+ + + + +

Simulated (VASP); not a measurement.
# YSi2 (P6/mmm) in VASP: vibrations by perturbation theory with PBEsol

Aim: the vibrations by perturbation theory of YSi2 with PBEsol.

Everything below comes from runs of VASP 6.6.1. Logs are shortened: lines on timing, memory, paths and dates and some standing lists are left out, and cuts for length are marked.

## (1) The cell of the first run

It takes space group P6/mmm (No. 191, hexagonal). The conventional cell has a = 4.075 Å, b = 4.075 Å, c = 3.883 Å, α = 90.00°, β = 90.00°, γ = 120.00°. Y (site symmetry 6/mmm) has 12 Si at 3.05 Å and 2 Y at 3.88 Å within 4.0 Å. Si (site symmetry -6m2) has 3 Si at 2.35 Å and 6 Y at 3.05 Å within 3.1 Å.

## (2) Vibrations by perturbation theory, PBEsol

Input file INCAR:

+ + + + +

> _ASSIGNMENT_
Starting at the line above that holds "It takes space" and ending at the line that holds "## (2) Vibrations", transcribe each line exactly and include no other lines.

> _WRITTEN REPLY_
It takes space group P6/mmm (No. 191, hexagonal). The conventional cell has a = 4.075 Å, b = 4.075 Å, c = 3.883 Å, α = 90.00°, β = 90.00°, γ = 120.00°. Y (site symmetry 6/mmm) has 12 Si at 3.05 Å and 2 Y at 3.88 Å within 4.0 Å. Si (site symmetry -6m2) has 3 Si at 2.35 Å and 6 Y at 3.05 Å within 3.1 Å.

## (2) Vibrations by perturbation theory, PBEsol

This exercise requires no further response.